Data:
- - -

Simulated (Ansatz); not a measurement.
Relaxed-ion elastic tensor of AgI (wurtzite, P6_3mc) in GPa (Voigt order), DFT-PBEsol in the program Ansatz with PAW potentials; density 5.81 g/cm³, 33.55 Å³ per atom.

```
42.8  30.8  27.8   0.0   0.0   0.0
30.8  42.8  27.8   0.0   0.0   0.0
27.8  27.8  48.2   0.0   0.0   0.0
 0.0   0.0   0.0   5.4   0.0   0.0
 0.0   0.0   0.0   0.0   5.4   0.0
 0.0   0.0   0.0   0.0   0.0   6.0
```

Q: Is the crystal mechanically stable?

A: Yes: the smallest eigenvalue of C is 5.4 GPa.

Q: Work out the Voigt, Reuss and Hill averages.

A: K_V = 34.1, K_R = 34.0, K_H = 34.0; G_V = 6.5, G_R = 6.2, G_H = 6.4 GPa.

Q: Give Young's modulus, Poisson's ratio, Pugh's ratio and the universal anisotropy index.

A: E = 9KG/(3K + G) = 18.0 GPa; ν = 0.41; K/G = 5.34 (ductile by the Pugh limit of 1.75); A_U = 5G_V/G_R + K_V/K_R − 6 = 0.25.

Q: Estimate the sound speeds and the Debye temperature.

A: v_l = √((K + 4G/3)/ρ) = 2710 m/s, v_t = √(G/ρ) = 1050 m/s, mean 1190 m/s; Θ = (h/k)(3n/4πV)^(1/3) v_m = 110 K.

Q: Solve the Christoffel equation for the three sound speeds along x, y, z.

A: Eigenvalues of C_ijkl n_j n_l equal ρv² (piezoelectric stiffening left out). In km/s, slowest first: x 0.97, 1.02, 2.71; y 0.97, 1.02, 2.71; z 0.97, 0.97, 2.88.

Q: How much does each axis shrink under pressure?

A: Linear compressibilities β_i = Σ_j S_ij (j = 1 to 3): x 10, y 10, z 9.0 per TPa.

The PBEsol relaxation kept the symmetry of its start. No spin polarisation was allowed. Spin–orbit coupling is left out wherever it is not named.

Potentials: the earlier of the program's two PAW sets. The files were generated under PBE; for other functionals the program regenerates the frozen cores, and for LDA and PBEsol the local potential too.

- - -

Required action:
Begin at the line that has "Q: Give Young's" in the entries above; stop after the line that has "A: E = 9KG/(3K". Transcribe exactly those lines and no others.

Answer area:
Q: Give Young's modulus, Poisson's ratio, Pugh's ratio and the universal anisotropy index.

A: E = 9KG/(3K + G) = 18.0 GPa; ν = 0.41; K/G = 5.34 (ductile by the Pugh limit of 1.75); A_U = 5G_V/G_R + K_V/K_R − 6 = 0.25.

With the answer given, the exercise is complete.